Work request: Everything from the first line of the records below through the line containing "0.93 | 0.10 |" is to be retyped exactly; leave out the rest.

··· Supplied material
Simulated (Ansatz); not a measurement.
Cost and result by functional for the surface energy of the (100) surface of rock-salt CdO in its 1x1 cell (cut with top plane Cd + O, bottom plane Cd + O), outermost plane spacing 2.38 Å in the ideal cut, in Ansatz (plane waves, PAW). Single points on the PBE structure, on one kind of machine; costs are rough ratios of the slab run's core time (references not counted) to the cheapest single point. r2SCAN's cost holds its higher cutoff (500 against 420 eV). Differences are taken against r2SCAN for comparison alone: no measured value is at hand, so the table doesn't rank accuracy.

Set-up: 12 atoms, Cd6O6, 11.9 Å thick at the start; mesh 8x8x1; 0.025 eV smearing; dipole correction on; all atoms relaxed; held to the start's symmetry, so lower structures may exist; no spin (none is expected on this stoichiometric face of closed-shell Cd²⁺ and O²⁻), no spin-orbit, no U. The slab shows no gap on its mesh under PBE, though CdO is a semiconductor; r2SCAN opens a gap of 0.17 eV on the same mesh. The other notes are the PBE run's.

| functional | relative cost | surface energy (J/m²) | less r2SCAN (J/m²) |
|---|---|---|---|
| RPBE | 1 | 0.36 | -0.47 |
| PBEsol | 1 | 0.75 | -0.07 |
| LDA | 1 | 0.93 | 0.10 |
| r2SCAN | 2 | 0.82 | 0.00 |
······

Written response:
Simulated (Ansatz); not a measurement.
Cost and result by functional for the surface energy of the (100) surface of rock-salt CdO in its 1x1 cell (cut with top plane Cd + O, bottom plane Cd + O), outermost plane spacing 2.38 Å in the ideal cut, in Ansatz (plane waves, PAW). Single points on the PBE structure, on one kind of machine; costs are rough ratios of the slab run's core time (references not counted) to the cheapest single point. r2SCAN's cost holds its higher cutoff (500 against 420 eV). Differences are taken against r2SCAN for comparison alone: no measured value is at hand, so the table doesn't rank accuracy.

Set-up: 12 atoms, Cd6O6, 11.9 Å thick at the start; mesh 8x8x1; 0.025 eV smearing; dipole correction on; all atoms relaxed; held to the start's symmetry, so lower structures may exist; no spin (none is expected on this stoichiometric face of closed-shell Cd²⁺ and O²⁻), no spin-orbit, no U. The slab shows no gap on its mesh under PBE, though CdO is a semiconductor; r2SCAN opens a gap of 0.17 eV on the same mesh. The other notes are the PBE run's.

| functional | relative cost | surface energy (J/m²) | less r2SCAN (J/m²) |
|---|---|---|---|
| RPBE | 1 | 0.36 | -0.47 |
| PBEsol | 1 | 0.75 | -0.07 |
| LDA | 1 | 0.93 | 0.10 |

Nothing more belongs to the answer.